--

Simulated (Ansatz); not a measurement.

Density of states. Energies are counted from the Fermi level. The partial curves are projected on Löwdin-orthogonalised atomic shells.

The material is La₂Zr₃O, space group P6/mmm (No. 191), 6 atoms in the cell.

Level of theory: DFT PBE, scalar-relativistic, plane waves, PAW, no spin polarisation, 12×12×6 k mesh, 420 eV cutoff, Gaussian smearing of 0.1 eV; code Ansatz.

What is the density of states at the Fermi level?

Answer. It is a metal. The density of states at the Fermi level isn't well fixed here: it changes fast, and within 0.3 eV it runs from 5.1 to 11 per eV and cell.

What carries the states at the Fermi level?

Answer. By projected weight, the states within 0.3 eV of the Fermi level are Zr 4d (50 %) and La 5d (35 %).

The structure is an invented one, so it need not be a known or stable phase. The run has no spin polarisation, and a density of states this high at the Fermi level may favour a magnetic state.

--

(WORK REQUEST)
A verbatim transcription is needed of the lines above, starting at the line with "What is the" and ending at the line with "Answer. By projected", both included, and of nothing else.

(ANSWER SECTION)
What is the density of states at the Fermi level?

Answer. It is a metal. The density of states at the Fermi level isn't well fixed here: it changes fast, and within 0.3 eV it runs from 5.1 to 11 per eV and cell.

What carries the states at the Fermi level?

Answer. By projected weight, the states within 0.3 eV of the Fermi level are Zr 4d (50 %) and La 5d (35 %).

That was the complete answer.